> _RECORD SET_
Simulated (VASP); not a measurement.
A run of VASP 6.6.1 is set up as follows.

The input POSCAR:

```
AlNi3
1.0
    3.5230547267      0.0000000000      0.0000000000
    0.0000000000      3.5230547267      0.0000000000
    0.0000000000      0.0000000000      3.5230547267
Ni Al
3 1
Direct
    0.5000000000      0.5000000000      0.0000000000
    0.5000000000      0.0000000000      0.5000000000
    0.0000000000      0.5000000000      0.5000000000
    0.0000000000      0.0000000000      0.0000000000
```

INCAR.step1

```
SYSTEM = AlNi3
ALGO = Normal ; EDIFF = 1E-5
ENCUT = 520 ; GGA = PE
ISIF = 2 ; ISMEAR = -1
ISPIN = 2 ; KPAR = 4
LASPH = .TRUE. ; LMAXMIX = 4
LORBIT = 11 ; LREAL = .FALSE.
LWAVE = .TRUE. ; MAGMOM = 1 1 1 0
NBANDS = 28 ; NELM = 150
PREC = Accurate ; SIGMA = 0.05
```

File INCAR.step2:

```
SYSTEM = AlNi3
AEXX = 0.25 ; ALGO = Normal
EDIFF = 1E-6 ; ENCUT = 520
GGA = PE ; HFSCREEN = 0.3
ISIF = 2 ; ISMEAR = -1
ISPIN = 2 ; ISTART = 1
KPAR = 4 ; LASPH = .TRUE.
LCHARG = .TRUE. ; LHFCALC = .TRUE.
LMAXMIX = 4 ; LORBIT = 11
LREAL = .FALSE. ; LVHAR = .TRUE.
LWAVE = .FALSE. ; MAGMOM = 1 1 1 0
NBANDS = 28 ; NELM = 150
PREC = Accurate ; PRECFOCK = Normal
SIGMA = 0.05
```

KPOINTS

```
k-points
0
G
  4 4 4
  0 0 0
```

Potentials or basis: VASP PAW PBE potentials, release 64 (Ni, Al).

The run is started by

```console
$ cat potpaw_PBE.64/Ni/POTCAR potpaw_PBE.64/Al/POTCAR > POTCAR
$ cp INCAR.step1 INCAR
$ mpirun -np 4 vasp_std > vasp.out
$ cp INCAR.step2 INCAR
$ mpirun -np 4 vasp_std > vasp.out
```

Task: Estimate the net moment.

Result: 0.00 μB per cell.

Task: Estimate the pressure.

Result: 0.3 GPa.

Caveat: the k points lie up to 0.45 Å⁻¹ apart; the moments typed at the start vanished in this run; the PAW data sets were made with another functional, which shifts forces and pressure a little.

> _WORK REQUEST_
What is needed is an exact copy of the entries above, from the first line through the line holding "Result: 0.3 GPa.", with both of those lines kept; please give nothing else.

> _WORKED SOLUTION_
Simulated (VASP); not a measurement.
A run of VASP 6.6.1 is set up as follows.

The input POSCAR:

```
AlNi3
1.0
    3.5230547267      0.0000000000      0.0000000000
    0.0000000000      3.5230547267      0.0000000000
    0.0000000000      0.0000000000      3.5230547267
Ni Al
3 1
Direct
    0.5000000000      0.5000000000      0.0000000000
    0.5000000000      0.0000000000      0.5000000000
    0.0000000000      0.5000000000      0.5000000000
    0.0000000000      0.0000000000      0.0000000000
```

INCAR.step1

```
SYSTEM = AlNi3
ALGO = Normal ; EDIFF = 1E-5
ENCUT = 520 ; GGA = PE
ISIF = 2 ; ISMEAR = -1
ISPIN = 2 ; KPAR = 4
LASPH = .TRUE. ; LMAXMIX = 4
LORBIT = 11 ; LREAL = .FALSE.
LWAVE = .TRUE. ; MAGMOM = 1 1 1 0
NBANDS = 28 ; NELM = 150
PREC = Accurate ; SIGMA = 0.05
```

File INCAR.step2:

```
SYSTEM = AlNi3
AEXX = 0.25 ; ALGO = Normal
EDIFF = 1E-6 ; ENCUT = 520
GGA = PE ; HFSCREEN = 0.3
ISIF = 2 ; ISMEAR = -1
ISPIN = 2 ; ISTART = 1
KPAR = 4 ; LASPH = .TRUE.
LCHARG = .TRUE. ; LHFCALC = .TRUE.
LMAXMIX = 4 ; LORBIT = 11
LREAL = .FALSE. ; LVHAR = .TRUE.
LWAVE = .FALSE. ; MAGMOM = 1 1 1 0
NBANDS = 28 ; NELM = 150
PREC = Accurate ; PRECFOCK = Normal
SIGMA = 0.05
```

KPOINTS

```
k-points
0
G
  4 4 4
  0 0 0
```

Potentials or basis: VASP PAW PBE potentials, release 64 (Ni, Al).

The run is started by

```console
$ cat potpaw_PBE.64/Ni/POTCAR potpaw_PBE.64/Al/POTCAR > POTCAR
$ cp INCAR.step1 INCAR
$ mpirun -np 4 vasp_std > vasp.out
$ cp INCAR.step2 INCAR
$ mpirun -np 4 vasp_std > vasp.out
```

Task: Estimate the net moment.

Result: 0.00 μB per cell.

Task: Estimate the pressure.

Result: 0.3 GPa.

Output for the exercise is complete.